» Data under study
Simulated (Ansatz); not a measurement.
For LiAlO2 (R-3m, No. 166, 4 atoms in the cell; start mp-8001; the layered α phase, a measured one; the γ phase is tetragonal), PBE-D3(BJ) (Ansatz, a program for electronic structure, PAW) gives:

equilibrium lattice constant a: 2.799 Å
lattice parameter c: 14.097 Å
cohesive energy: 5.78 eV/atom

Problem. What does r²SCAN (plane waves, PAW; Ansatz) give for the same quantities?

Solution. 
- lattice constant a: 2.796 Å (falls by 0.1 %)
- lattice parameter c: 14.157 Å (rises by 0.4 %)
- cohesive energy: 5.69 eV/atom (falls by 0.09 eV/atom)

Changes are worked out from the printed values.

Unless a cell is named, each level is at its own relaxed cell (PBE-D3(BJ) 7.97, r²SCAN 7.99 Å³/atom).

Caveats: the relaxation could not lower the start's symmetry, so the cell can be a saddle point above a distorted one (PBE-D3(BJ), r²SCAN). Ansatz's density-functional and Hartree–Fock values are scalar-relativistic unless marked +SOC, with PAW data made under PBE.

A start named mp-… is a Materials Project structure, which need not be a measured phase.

» Required action
Every line of the data above belongs in the answer, unchanged.

» Answer section
Simulated (Ansatz); not a measurement.
For LiAlO2 (R-3m, No. 166, 4 atoms in the cell; start mp-8001; the layered α phase, a measured one; the γ phase is tetragonal), PBE-D3(BJ) (Ansatz, a program for electronic structure, PAW) gives:

equilibrium lattice constant a: 2.799 Å
lattice parameter c: 14.097 Å
cohesive energy: 5.78 eV/atom

Problem. What does r²SCAN (plane waves, PAW; Ansatz) give for the same quantities?

Solution. 
- lattice constant a: 2.796 Å (falls by 0.1 %)
- lattice parameter c: 14.157 Å (rises by 0.4 %)
- cohesive energy: 5.69 eV/atom (falls by 0.09 eV/atom)

Changes are worked out from the printed values.

Unless a cell is named, each level is at its own relaxed cell (PBE-D3(BJ) 7.97, r²SCAN 7.99 Å³/atom).

Caveats: the relaxation could not lower the start's symmetry, so the cell can be a saddle point above a distorted one (PBE-D3(BJ), r²SCAN). Ansatz's density-functional and Hartree–Fock values are scalar-relativistic unless marked +SOC, with PAW data made under PBE.

A start named mp-… is a Materials Project structure, which need not be a measured phase.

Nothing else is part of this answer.